* Assigned task:
What follows is a block of records; restate each one word for word.

* Supplied records:
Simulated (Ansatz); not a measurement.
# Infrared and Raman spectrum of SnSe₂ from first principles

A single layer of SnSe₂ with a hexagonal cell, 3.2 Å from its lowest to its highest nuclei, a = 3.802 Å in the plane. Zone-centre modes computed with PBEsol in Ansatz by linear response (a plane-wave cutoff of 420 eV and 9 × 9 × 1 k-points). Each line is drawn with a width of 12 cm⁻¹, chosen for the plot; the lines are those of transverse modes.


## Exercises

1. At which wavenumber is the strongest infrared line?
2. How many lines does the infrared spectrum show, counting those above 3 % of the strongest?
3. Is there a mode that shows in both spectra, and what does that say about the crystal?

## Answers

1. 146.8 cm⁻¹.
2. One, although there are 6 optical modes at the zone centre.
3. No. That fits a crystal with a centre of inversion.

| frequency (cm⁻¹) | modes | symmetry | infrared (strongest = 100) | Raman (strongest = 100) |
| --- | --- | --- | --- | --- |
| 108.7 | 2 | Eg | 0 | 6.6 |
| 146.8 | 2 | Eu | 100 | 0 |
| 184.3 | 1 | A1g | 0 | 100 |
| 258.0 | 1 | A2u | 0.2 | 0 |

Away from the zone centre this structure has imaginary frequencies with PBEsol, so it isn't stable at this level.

* Response box:
Simulated (Ansatz); not a measurement.
# Infrared and Raman spectrum of SnSe₂ from first principles

A single layer of SnSe₂ with a hexagonal cell, 3.2 Å from its lowest to its highest nuclei, a = 3.802 Å in the plane. Zone-centre modes computed with PBEsol in Ansatz by linear response (a plane-wave cutoff of 420 eV and 9 × 9 × 1 k-points). Each line is drawn with a width of 12 cm⁻¹, chosen for the plot; the lines are those of transverse modes.


## Exercises

1. At which wavenumber is the strongest infrared line?
2. How many lines does the infrared spectrum show, counting those above 3 % of the strongest?
3. Is there a mode that shows in both spectra, and what does that say about the crystal?

## Answers

1. 146.8 cm⁻¹.
2. One, although there are 6 optical modes at the zone centre.
3. No. That fits a crystal with a centre of inversion.

| frequency (cm⁻¹) | modes | symmetry | infrared (strongest = 100) | Raman (strongest = 100) |
| --- | --- | --- | --- | --- |
| 108.7 | 2 | Eg | 0 | 6.6 |
| 146.8 | 2 | Eu | 100 | 0 |
| 184.3 | 1 | A1g | 0 | 100 |
| 258.0 | 1 | A2u | 0.2 | 0 |

Away from the zone centre this structure has imaginary frequencies with PBEsol, so it isn't stable at this level.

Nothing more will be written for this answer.